◆ Data excerpts ◆
——————————
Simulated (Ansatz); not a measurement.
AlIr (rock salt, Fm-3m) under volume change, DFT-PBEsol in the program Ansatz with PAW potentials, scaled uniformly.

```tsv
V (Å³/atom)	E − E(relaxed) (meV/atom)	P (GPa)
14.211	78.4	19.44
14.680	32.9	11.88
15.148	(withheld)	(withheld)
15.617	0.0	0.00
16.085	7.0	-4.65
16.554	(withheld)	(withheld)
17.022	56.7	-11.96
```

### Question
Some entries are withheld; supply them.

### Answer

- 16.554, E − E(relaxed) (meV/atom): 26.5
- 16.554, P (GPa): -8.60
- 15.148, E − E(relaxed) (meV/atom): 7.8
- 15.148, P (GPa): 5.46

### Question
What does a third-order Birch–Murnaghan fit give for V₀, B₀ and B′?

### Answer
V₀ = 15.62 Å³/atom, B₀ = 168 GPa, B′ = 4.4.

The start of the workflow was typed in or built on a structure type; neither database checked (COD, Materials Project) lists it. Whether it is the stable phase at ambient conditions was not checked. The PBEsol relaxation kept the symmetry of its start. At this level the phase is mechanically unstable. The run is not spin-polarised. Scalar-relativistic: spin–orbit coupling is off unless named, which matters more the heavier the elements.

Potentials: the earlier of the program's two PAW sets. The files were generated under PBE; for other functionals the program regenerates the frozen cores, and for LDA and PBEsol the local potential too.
——————————

◆ Action item ◆
Beginning at the first line above, repeat exactly until the line containing "The start of", which is included.

◆ Written reply ◆
Simulated (Ansatz); not a measurement.
AlIr (rock salt, Fm-3m) under volume change, DFT-PBEsol in the program Ansatz with PAW potentials, scaled uniformly.

```tsv
V (Å³/atom)	E − E(relaxed) (meV/atom)	P (GPa)
14.211	78.4	19.44
14.680	32.9	11.88
15.148	(withheld)	(withheld)
15.617	0.0	0.00
16.085	7.0	-4.65
16.554	(withheld)	(withheld)
17.022	56.7	-11.96
```

### Question
Some entries are withheld; supply them.

### Answer

- 16.554, E − E(relaxed) (meV/atom): 26.5
- 16.554, P (GPa): -8.60
- 15.148, E − E(relaxed) (meV/atom): 7.8
- 15.148, P (GPa): 5.46

### Question
What does a third-order Birch–Murnaghan fit give for V₀, B₀ and B′?

### Answer
V₀ = 15.62 Å³/atom, B₀ = 168 GPa, B′ = 4.4.

The start of the workflow was typed in or built on a structure type; neither database checked (COD, Materials Project) lists it. Whether it is the stable phase at ambient conditions was not checked. The PBEsol relaxation kept the symmetry of its start. At this level the phase is mechanically unstable. The run is not spin-polarised. Scalar-relativistic: spin–orbit coupling is off unless named, which matters more the heavier the elements.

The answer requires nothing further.